■ **Assigned task**: When the line containing "Aim: the structure, spin" appears in the data below, begin copying there and stop only after the line containing "The cell holds".

■ **The data**:
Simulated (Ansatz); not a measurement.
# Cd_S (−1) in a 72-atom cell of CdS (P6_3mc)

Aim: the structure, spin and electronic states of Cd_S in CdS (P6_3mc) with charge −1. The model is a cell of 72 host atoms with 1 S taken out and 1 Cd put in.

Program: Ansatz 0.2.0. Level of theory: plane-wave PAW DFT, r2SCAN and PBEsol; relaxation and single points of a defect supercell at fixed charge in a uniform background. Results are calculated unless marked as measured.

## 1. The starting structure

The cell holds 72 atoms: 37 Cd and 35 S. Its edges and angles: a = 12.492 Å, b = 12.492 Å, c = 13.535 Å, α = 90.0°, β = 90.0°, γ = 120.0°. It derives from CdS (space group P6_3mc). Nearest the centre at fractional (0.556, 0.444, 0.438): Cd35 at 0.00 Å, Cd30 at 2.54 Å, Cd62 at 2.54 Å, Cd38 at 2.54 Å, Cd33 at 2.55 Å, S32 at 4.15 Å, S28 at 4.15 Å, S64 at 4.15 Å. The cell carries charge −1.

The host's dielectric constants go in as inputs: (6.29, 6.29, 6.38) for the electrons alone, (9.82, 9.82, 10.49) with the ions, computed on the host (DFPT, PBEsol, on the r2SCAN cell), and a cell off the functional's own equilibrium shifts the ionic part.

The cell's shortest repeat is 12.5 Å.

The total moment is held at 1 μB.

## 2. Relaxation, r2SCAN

■ **Problem solution**:
Aim: the structure, spin and electronic states of Cd_S in CdS (P6_3mc) with charge −1. The model is a cell of 72 host atoms with 1 S taken out and 1 Cd put in.

Program: Ansatz 0.2.0. Level of theory: plane-wave PAW DFT, r2SCAN and PBEsol; relaxation and single points of a defect supercell at fixed charge in a uniform background. Results are calculated unless marked as measured.

## 1. The starting structure

The cell holds 72 atoms: 37 Cd and 35 S. Its edges and angles: a = 12.492 Å, b = 12.492 Å, c = 13.535 Å, α = 90.0°, β = 90.0°, γ = 120.0°. It derives from CdS (space group P6_3mc). Nearest the centre at fractional (0.556, 0.444, 0.438): Cd35 at 0.00 Å, Cd30 at 2.54 Å, Cd62 at 2.54 Å, Cd38 at 2.54 Å, Cd33 at 2.55 Å, S32 at 4.15 Å, S28 at 4.15 Å, S64 at 4.15 Å. The cell carries charge −1.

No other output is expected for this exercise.